[Activity]:
After locating the line that contains "Atom | Electrons |" in the data below, set down exactly that line and each one after it through the line that contains "9.67 | -13.2 |", and nothing more.

─── Material shown

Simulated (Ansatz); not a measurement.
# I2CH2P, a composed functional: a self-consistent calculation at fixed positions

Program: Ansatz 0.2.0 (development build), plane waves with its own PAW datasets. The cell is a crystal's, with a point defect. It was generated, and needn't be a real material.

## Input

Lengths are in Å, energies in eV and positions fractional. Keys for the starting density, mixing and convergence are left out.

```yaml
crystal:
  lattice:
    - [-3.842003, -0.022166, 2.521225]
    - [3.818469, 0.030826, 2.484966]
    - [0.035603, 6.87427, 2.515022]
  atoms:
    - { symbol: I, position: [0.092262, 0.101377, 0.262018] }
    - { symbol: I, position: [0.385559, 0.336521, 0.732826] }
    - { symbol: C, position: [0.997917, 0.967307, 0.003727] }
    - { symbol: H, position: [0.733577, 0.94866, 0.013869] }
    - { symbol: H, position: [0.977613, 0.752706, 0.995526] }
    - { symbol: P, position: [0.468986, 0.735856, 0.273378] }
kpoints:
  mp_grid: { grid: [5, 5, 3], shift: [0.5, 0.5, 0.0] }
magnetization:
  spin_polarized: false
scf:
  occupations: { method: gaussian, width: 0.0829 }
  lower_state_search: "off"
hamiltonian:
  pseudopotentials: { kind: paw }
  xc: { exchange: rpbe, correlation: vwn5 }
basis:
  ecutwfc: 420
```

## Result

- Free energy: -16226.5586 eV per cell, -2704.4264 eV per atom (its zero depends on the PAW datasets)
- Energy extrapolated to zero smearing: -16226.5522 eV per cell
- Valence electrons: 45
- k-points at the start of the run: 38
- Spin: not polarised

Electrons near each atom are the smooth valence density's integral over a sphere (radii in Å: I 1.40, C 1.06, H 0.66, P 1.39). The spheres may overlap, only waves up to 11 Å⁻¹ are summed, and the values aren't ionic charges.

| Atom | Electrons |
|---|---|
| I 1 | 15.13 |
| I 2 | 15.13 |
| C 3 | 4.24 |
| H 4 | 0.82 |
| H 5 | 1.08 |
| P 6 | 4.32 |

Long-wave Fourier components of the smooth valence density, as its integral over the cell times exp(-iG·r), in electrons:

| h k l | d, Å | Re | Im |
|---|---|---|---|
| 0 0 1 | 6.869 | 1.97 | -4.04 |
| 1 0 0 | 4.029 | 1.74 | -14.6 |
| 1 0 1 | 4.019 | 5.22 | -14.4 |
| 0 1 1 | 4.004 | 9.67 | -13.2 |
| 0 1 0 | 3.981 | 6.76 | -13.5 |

──────

[Written response]:
| Atom | Electrons |
|---|---|
| I 1 | 15.13 |
| I 2 | 15.13 |
| C 3 | 4.24 |
| H 4 | 0.82 |
| H 5 | 1.08 |
| P 6 | 4.32 |

Long-wave Fourier components of the smooth valence density, as its integral over the cell times exp(-iG·r), in electrons:

| h k l | d, Å | Re | Im |
|---|---|---|---|
| 0 0 1 | 6.869 | 1.97 | -4.04 |
| 1 0 0 | 4.029 | 1.74 | -14.6 |
| 1 0 1 | 4.019 | 5.22 | -14.4 |
| 0 1 1 | 4.004 | 9.67 | -13.2 |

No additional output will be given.